*****

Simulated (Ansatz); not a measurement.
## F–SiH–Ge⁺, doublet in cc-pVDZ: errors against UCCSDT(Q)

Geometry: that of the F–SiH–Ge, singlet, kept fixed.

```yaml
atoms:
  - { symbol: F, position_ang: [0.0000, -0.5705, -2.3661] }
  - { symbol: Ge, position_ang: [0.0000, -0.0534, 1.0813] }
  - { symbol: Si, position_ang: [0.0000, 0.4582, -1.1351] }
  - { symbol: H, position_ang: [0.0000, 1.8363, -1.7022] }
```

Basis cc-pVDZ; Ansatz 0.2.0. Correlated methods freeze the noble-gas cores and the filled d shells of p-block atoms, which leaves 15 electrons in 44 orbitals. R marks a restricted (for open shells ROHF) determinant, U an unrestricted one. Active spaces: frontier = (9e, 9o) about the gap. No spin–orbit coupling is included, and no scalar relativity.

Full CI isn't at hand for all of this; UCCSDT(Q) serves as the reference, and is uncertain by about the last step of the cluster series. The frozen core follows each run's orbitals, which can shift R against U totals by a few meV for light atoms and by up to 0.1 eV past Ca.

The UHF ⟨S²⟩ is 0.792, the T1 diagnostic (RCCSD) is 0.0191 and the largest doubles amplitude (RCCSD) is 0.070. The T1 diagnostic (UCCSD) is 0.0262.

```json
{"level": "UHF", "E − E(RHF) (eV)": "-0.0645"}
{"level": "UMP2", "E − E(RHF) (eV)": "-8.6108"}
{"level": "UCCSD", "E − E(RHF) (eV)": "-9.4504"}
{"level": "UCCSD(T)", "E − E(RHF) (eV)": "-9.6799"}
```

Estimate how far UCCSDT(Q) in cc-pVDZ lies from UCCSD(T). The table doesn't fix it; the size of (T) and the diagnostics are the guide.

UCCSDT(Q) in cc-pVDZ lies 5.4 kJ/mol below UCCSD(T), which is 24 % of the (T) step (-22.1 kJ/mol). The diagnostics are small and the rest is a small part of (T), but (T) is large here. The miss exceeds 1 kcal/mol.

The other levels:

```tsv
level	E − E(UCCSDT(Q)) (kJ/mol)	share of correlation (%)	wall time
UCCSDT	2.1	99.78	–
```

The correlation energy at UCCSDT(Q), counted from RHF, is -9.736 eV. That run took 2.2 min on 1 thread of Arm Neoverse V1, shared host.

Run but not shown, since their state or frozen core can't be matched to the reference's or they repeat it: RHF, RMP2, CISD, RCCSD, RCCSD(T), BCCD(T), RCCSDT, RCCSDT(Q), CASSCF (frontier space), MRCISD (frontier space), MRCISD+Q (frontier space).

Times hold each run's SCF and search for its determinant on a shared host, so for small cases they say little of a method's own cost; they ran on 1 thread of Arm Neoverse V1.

*****

## Activity
Set down exactly the lines of the data above, beginning with the line that has "The correlation energy" and ending with the line that has "Run but not", and no others.

## Exercise output
The correlation energy at UCCSDT(Q), counted from RHF, is -9.736 eV. That run took 2.2 min on 1 thread of Arm Neoverse V1, shared host.

Run but not shown, since their state or frozen core can't be matched to the reference's or they repeat it: RHF, RMP2, CISD, RCCSD, RCCSD(T), BCCD(T), RCCSDT, RCCSDT(Q), CASSCF (frontier space), MRCISD (frontier space), MRCISD+Q (frontier space).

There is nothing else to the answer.